A complete, exact copy of the records below is the required result.

- [DATASET EXCERPTS]:
-.-.-
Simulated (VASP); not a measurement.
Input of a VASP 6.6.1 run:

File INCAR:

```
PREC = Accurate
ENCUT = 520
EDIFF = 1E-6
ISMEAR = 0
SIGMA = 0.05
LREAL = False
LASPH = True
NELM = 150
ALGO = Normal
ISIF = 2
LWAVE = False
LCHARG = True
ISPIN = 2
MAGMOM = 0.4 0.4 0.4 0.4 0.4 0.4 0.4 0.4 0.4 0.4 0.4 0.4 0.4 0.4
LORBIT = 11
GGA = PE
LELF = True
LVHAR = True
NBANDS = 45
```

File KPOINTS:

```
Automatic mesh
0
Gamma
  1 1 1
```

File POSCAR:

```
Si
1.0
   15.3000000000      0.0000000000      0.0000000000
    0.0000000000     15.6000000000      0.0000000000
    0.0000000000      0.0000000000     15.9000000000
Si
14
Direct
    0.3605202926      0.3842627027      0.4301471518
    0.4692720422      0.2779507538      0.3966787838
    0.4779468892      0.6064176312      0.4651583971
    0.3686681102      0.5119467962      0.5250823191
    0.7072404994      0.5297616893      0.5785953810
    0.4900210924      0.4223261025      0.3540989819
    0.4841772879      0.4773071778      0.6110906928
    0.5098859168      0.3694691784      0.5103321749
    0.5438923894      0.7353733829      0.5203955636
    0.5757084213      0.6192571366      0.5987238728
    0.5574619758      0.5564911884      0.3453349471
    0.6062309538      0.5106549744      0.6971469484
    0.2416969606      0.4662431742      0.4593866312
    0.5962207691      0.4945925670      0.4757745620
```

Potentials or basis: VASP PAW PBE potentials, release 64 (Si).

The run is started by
-.-.-

- [EXERCISE RESULT]:
Simulated (VASP); not a measurement.
Input of a VASP 6.6.1 run:

File INCAR:

```
PREC = Accurate
ENCUT = 520
EDIFF = 1E-6
ISMEAR = 0
SIGMA = 0.05
LREAL = False
LASPH = True
NELM = 150
ALGO = Normal
ISIF = 2
LWAVE = False
LCHARG = True
ISPIN = 2
MAGMOM = 0.4 0.4 0.4 0.4 0.4 0.4 0.4 0.4 0.4 0.4 0.4 0.4 0.4 0.4
LORBIT = 11
GGA = PE
LELF = True
LVHAR = True
NBANDS = 45
```

File KPOINTS:

```
Automatic mesh
0
Gamma
  1 1 1
```

File POSCAR:

```
Si
1.0
   15.3000000000      0.0000000000      0.0000000000
    0.0000000000     15.6000000000      0.0000000000
    0.0000000000      0.0000000000     15.9000000000
Si
14
Direct
    0.3605202926      0.3842627027      0.4301471518
    0.4692720422      0.2779507538      0.3966787838
    0.4779468892      0.6064176312      0.4651583971
    0.3686681102      0.5119467962      0.5250823191
    0.7072404994      0.5297616893      0.5785953810
    0.4900210924      0.4223261025      0.3540989819
    0.4841772879      0.4773071778      0.6110906928
    0.5098859168      0.3694691784      0.5103321749
    0.5438923894      0.7353733829      0.5203955636
    0.5757084213      0.6192571366      0.5987238728
    0.5574619758      0.5564911884      0.3453349471
    0.6062309538      0.5106549744      0.6971469484
    0.2416969606      0.4662431742      0.4593866312
    0.5962207691      0.4945925670      0.4757745620
```

Potentials or basis: VASP PAW PBE potentials, release 64 (Si).

The run is started by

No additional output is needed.